Assignment: The entries are to be output in full, word for word.

══════════

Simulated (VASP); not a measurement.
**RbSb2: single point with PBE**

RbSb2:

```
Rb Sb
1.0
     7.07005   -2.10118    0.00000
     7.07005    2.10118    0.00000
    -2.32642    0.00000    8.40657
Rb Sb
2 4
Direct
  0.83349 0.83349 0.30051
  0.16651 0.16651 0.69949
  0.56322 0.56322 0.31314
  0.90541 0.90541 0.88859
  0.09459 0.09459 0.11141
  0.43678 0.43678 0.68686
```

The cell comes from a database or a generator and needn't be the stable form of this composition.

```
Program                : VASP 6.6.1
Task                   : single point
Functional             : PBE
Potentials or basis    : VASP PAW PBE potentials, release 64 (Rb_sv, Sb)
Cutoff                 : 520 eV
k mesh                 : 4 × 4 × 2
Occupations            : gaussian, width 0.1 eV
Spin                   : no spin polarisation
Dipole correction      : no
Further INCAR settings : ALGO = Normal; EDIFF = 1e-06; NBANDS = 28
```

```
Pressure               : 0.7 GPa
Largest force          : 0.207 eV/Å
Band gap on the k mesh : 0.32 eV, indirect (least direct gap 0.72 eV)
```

══════════

Task answer:
Simulated (VASP); not a measurement.
**RbSb2: single point with PBE**

RbSb2:

```
Rb Sb
1.0
     7.07005   -2.10118    0.00000
     7.07005    2.10118    0.00000
    -2.32642    0.00000    8.40657
Rb Sb
2 4
Direct
  0.83349 0.83349 0.30051
  0.16651 0.16651 0.69949
  0.56322 0.56322 0.31314
  0.90541 0.90541 0.88859
  0.09459 0.09459 0.11141
  0.43678 0.43678 0.68686
```

The cell comes from a database or a generator and needn't be the stable form of this composition.

```
Program                : VASP 6.6.1
Task                   : single point
Functional             : PBE
Potentials or basis    : VASP PAW PBE potentials, release 64 (Rb_sv, Sb)
Cutoff                 : 520 eV
k mesh                 : 4 × 4 × 2
Occupations            : gaussian, width 0.1 eV
Spin                   : no spin polarisation
Dipole correction      : no
Further INCAR settings : ALGO = Normal; EDIFF = 1e-06; NBANDS = 28
```

```
Pressure               : 0.7 GPa
Largest force          : 0.207 eV/Å
Band gap on the k mesh : 0.32 eV, indirect (least direct gap 0.72 eV)
```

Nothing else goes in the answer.